• SOURCE INFORMATION:
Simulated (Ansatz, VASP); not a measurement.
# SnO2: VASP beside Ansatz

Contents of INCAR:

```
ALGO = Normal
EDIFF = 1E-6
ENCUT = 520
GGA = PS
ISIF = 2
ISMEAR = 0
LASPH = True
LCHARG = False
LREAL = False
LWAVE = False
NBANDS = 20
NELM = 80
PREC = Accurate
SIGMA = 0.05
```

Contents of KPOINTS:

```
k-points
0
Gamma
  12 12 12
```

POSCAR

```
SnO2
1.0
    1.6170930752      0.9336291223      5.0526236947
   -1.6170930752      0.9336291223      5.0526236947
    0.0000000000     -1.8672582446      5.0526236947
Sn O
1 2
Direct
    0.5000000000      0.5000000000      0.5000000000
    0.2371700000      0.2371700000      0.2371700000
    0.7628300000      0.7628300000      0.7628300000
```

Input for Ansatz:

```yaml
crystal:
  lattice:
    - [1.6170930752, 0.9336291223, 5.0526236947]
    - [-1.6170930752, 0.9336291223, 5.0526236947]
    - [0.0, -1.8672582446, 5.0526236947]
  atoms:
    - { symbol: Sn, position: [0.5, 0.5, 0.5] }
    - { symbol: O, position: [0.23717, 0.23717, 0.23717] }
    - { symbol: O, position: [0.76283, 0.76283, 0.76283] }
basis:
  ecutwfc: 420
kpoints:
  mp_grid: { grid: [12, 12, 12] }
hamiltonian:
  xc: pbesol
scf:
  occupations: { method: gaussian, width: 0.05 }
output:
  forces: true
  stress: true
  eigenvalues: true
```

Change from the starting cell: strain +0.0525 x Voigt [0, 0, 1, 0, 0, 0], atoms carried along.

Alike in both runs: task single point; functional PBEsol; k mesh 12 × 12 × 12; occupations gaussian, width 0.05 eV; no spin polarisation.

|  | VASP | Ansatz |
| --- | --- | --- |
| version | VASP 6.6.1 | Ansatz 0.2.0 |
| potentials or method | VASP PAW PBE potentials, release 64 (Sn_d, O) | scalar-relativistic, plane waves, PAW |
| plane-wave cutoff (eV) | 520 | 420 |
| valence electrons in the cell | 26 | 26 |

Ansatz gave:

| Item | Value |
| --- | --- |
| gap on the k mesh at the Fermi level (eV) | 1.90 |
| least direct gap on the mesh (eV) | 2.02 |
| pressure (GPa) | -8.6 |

• ACTION ITEM: The records above should be printed exactly, please, from the first line through the line containing "Change from the", with both ends kept and nothing past it.

• ANSWER SPACE:
Simulated (Ansatz, VASP); not a measurement.
# SnO2: VASP beside Ansatz

Contents of INCAR:

```
ALGO = Normal
EDIFF = 1E-6
ENCUT = 520
GGA = PS
ISIF = 2
ISMEAR = 0
LASPH = True
LCHARG = False
LREAL = False
LWAVE = False
NBANDS = 20
NELM = 80
PREC = Accurate
SIGMA = 0.05
```

Contents of KPOINTS:

```
k-points
0
Gamma
  12 12 12
```

POSCAR

```
SnO2
1.0
    1.6170930752      0.9336291223      5.0526236947
   -1.6170930752      0.9336291223      5.0526236947
    0.0000000000     -1.8672582446      5.0526236947
Sn O
1 2
Direct
    0.5000000000      0.5000000000      0.5000000000
    0.2371700000      0.2371700000      0.2371700000
    0.7628300000      0.7628300000      0.7628300000
```

Input for Ansatz:

```yaml
crystal:
  lattice:
    - [1.6170930752, 0.9336291223, 5.0526236947]
    - [-1.6170930752, 0.9336291223, 5.0526236947]
    - [0.0, -1.8672582446, 5.0526236947]
  atoms:
    - { symbol: Sn, position: [0.5, 0.5, 0.5] }
    - { symbol: O, position: [0.23717, 0.23717, 0.23717] }
    - { symbol: O, position: [0.76283, 0.76283, 0.76283] }
basis:
  ecutwfc: 420
kpoints:
  mp_grid: { grid: [12, 12, 12] }
hamiltonian:
  xc: pbesol
scf:
  occupations: { method: gaussian, width: 0.05 }
output:
  forces: true
  stress: true
  eigenvalues: true
```

Change from the starting cell: strain +0.0525 x Voigt [0, 0, 1, 0, 0, 0], atoms carried along.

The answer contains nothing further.